### ASSIGNED TASK
Repeat verbatim only the lines from the opening of the material below through the one that contains "# Cu2O4Cs4, r2SCAN".

### MATERIAL SHOWN
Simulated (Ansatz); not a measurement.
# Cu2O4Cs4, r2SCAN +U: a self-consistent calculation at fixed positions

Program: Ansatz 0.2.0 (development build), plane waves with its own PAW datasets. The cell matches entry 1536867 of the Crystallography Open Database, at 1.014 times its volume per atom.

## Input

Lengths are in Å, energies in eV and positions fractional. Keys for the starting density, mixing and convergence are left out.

### EXERCISE ANSWER
Simulated (Ansatz); not a measurement.
# Cu2O4Cs4, r2SCAN +U: a self-consistent calculation at fixed positions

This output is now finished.